■ Task item: Set down every line below, word for word.

□ □ □

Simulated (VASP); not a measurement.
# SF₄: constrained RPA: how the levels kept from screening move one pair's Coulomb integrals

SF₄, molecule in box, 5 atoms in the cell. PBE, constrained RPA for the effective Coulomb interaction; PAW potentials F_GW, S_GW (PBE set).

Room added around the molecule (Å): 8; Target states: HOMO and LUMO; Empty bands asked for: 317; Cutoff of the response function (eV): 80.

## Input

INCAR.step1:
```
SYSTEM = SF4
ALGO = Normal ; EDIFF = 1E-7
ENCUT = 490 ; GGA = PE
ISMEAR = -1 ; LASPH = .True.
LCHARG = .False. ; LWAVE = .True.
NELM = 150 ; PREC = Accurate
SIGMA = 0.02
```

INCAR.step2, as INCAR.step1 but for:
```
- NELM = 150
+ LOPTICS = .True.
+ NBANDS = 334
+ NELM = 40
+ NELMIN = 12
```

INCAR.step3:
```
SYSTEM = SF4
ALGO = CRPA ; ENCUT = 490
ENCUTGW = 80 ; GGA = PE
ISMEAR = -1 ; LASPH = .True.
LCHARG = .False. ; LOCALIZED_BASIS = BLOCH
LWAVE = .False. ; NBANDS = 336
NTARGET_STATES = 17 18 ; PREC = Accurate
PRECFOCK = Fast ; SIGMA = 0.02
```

□ □ □

■ Problem solution:
Simulated (VASP); not a measurement.
# SF₄: constrained RPA: how the levels kept from screening move one pair's Coulomb integrals

SF₄, molecule in box, 5 atoms in the cell. PBE, constrained RPA for the effective Coulomb interaction; PAW potentials F_GW, S_GW (PBE set).

Room added around the molecule (Å): 8; Target states: HOMO and LUMO; Empty bands asked for: 317; Cutoff of the response function (eV): 80.

## Input

INCAR.step1:
```
SYSTEM = SF4
ALGO = Normal ; EDIFF = 1E-7
ENCUT = 490 ; GGA = PE
ISMEAR = -1 ; LASPH = .True.
LCHARG = .False. ; LWAVE = .True.
NELM = 150 ; PREC = Accurate
SIGMA = 0.02
```

INCAR.step2, as INCAR.step1 but for:
```
- NELM = 150
+ LOPTICS = .True.
+ NBANDS = 334
+ NELM = 40
+ NELMIN = 12
```

INCAR.step3:
```
SYSTEM = SF4
ALGO = CRPA ; ENCUT = 490
ENCUTGW = 80 ; GGA = PE
ISMEAR = -1 ; LASPH = .True.
LCHARG = .False. ; LOCALIZED_BASIS = BLOCH
LWAVE = .False. ; NBANDS = 336
NTARGET_STATES = 17 18 ; PREC = Accurate
PRECFOCK = Fast ; SIGMA = 0.02
```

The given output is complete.